────
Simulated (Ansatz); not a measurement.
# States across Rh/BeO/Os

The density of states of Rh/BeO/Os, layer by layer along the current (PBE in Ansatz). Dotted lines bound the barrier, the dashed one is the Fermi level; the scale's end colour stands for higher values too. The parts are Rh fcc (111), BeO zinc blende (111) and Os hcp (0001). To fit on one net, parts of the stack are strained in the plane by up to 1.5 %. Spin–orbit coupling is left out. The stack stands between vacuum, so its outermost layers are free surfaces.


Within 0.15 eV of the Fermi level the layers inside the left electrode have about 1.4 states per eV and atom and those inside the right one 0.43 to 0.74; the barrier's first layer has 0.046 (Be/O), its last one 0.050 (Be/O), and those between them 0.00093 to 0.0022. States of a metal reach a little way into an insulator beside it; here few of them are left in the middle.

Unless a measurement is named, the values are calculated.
────

**ACTIVITY**
Write out the entire listing above once more. Keep it exact.

**TASK ANSWER**
Simulated (Ansatz); not a measurement.
# States across Rh/BeO/Os

The density of states of Rh/BeO/Os, layer by layer along the current (PBE in Ansatz). Dotted lines bound the barrier, the dashed one is the Fermi level; the scale's end colour stands for higher values too. The parts are Rh fcc (111), BeO zinc blende (111) and Os hcp (0001). To fit on one net, parts of the stack are strained in the plane by up to 1.5 %. Spin–orbit coupling is left out. The stack stands between vacuum, so its outermost layers are free surfaces.


Within 0.15 eV of the Fermi level the layers inside the left electrode have about 1.4 states per eV and atom and those inside the right one 0.43 to 0.74; the barrier's first layer has 0.046 (Be/O), its last one 0.050 (Be/O), and those between them 0.00093 to 0.0022. States of a metal reach a little way into an insulator beside it; here few of them are left in the middle.

Unless a measurement is named, the values are calculated.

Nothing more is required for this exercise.